**Action item**
Give all of the records again. Match them exactly.

↓
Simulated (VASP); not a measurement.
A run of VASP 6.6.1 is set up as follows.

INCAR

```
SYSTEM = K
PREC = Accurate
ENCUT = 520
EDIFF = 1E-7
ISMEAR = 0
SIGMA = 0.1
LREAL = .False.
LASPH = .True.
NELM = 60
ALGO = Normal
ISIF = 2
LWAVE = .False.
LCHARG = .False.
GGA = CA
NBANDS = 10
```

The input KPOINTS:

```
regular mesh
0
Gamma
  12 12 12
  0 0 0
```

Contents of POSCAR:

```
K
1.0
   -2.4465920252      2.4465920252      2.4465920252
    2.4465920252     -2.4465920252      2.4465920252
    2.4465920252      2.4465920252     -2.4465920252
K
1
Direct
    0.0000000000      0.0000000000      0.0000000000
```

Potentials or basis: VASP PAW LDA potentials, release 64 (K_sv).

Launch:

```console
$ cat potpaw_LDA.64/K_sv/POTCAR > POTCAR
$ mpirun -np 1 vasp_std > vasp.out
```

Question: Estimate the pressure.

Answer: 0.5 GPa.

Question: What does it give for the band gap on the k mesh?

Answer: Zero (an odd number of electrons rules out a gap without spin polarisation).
↑

**Result**
Simulated (VASP); not a measurement.
A run of VASP 6.6.1 is set up as follows.

INCAR

```
SYSTEM = K
PREC = Accurate
ENCUT = 520
EDIFF = 1E-7
ISMEAR = 0
SIGMA = 0.1
LREAL = .False.
LASPH = .True.
NELM = 60
ALGO = Normal
ISIF = 2
LWAVE = .False.
LCHARG = .False.
GGA = CA
NBANDS = 10
```

The input KPOINTS:

```
regular mesh
0
Gamma
  12 12 12
  0 0 0
```

Contents of POSCAR:

```
K
1.0
   -2.4465920252      2.4465920252      2.4465920252
    2.4465920252     -2.4465920252      2.4465920252
    2.4465920252      2.4465920252     -2.4465920252
K
1
Direct
    0.0000000000      0.0000000000      0.0000000000
```

Potentials or basis: VASP PAW LDA potentials, release 64 (K_sv).

Launch:

```console
$ cat potpaw_LDA.64/K_sv/POTCAR > POTCAR
$ mpirun -np 1 vasp_std > vasp.out
```

Question: Estimate the pressure.

Answer: 0.5 GPa.

Question: What does it give for the band gap on the k mesh?

Answer: Zero (an odd number of electrons rules out a gap without spin polarisation).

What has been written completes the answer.